### WORK ORDER
Would you output the entries below only from the line containing "- Valence electrons: 82" through the line containing "- Spin: not polarised", exactly as they stand and with both ends included?

### DATA SECTION
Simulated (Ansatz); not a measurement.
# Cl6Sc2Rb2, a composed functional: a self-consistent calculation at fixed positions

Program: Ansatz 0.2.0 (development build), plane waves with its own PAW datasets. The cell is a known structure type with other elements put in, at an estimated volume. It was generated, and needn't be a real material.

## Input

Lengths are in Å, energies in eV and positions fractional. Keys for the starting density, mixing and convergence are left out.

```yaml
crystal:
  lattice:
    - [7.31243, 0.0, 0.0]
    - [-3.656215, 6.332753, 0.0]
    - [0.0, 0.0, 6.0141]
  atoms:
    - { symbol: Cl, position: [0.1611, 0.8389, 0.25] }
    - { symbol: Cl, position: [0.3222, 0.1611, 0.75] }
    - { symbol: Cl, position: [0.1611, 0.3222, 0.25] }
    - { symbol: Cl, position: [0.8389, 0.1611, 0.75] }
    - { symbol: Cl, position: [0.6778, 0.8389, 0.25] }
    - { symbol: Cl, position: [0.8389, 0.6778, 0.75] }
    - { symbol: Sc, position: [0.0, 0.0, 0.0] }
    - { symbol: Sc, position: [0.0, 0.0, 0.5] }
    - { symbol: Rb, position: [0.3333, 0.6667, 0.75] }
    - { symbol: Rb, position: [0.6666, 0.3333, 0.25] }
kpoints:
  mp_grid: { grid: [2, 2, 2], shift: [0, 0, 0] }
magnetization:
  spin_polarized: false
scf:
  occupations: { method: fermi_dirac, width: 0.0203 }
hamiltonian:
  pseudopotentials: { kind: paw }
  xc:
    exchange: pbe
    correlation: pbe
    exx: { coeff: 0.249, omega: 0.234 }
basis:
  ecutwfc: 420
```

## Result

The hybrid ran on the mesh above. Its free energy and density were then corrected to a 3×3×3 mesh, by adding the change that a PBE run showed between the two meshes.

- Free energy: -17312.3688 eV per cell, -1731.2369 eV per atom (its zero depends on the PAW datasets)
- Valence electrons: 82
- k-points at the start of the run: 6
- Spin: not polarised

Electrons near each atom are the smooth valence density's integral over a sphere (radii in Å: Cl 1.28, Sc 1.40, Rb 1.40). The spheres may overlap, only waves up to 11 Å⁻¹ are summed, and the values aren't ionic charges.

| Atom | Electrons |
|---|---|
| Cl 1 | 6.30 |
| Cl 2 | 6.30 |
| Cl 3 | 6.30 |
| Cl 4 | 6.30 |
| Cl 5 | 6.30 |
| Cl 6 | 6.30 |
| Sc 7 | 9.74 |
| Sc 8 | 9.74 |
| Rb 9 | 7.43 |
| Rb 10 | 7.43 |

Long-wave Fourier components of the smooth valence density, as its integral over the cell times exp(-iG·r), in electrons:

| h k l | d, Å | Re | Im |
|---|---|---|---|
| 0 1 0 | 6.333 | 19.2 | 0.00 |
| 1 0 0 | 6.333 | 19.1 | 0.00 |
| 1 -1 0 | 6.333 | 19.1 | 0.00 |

### ANSWER SECTION
- Valence electrons: 82
- k-points at the start of the run: 6
- Spin: not polarised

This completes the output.